Beginning with the first line, copy out each line of the material until the line containing "B) WC, rock salt" has been copied as well.

- [Dataset entries]

════════

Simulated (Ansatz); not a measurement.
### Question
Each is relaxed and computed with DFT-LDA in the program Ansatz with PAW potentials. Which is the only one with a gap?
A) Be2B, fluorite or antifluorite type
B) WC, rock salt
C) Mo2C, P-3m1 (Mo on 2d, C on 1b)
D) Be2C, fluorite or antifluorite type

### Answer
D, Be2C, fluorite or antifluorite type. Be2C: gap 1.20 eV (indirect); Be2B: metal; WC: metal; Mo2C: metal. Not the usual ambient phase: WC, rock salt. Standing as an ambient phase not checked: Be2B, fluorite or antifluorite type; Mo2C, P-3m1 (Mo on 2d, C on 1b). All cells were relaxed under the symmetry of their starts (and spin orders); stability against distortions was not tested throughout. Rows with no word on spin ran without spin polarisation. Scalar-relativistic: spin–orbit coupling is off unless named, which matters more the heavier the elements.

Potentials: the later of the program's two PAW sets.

════════

- [Exercise solution]
Simulated (Ansatz); not a measurement.
### Question
Each is relaxed and computed with DFT-LDA in the program Ansatz with PAW potentials. Which is the only one with a gap?
A) Be2B, fluorite or antifluorite type
B) WC, rock salt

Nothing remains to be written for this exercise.